## INFORMATION PROVIDED
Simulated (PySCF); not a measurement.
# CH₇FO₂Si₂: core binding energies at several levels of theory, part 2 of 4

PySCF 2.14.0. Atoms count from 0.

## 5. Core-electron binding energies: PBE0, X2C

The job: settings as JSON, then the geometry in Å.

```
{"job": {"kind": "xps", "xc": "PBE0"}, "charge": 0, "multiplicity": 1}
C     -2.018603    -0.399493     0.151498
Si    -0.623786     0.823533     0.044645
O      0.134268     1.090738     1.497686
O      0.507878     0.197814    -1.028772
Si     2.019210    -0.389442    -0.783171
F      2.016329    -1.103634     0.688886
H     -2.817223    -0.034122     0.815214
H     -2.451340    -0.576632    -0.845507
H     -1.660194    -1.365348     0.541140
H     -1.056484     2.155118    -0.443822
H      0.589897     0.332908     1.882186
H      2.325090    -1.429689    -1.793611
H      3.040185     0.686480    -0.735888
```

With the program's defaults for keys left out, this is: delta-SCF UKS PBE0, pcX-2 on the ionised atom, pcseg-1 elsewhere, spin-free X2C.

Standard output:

## TASK ITEM
Reproduce exactly, and only, the part of the listing above that begins at the line with "## 5. Core-electron" and goes on through the line with "With the program's".

## RESPONSE
## 5. Core-electron binding energies: PBE0, X2C

The job: settings as JSON, then the geometry in Å.

```
{"job": {"kind": "xps", "xc": "PBE0"}, "charge": 0, "multiplicity": 1}
C     -2.018603    -0.399493     0.151498
Si    -0.623786     0.823533     0.044645
O      0.134268     1.090738     1.497686
O      0.507878     0.197814    -1.028772
Si     2.019210    -0.389442    -0.783171
F      2.016329    -1.103634     0.688886
H     -2.817223    -0.034122     0.815214
H     -2.451340    -0.576632    -0.845507
H     -1.660194    -1.365348     0.541140
H     -1.056484     2.155118    -0.443822
H      0.589897     0.332908     1.882186
H      2.325090    -1.429689    -1.793611
H      3.040185     0.686480    -0.735888
```

With the program's defaults for keys left out, this is: delta-SCF UKS PBE0, pcX-2 on the ionised atom, pcseg-1 elsewhere, spin-free X2C.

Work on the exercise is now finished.